Start of Recorded information

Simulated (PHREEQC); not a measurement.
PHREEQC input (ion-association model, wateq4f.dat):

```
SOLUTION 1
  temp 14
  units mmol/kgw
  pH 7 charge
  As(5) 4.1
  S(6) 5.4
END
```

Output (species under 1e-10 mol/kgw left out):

End of Recorded information

**Assigned task**
Line by line, transcribe the data exactly.

**Worked solution**
Simulated (PHREEQC); not a measurement.
PHREEQC input (ion-association model, wateq4f.dat):

```
SOLUTION 1
  temp 14
  units mmol/kgw
  pH 7 charge
  As(5) 4.1
  S(6) 5.4
END
```

Output (species under 1e-10 mol/kgw left out):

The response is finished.